**RECORD EXTRACTS:**
_ _ _ _
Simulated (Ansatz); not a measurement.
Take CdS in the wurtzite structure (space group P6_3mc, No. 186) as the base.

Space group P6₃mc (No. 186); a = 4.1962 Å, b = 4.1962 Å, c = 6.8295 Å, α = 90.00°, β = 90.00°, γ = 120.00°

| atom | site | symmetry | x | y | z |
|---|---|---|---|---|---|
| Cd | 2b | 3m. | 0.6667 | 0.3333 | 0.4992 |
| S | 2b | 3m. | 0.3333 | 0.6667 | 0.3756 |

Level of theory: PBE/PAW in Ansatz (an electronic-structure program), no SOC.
_ _ _ _

**REQUIREMENT:**
Extract the full listing above without alteration.

**EXERCISE RESPONSE:**
Simulated (Ansatz); not a measurement.
Take CdS in the wurtzite structure (space group P6_3mc, No. 186) as the base.

Space group P6₃mc (No. 186); a = 4.1962 Å, b = 4.1962 Å, c = 6.8295 Å, α = 90.00°, β = 90.00°, γ = 120.00°

| atom | site | symmetry | x | y | z |
|---|---|---|---|---|---|
| Cd | 2b | 3m. | 0.6667 | 0.3333 | 0.4992 |
| S | 2b | 3m. | 0.3333 | 0.6667 | 0.3756 |

Level of theory: PBE/PAW in Ansatz (an electronic-structure program), no SOC.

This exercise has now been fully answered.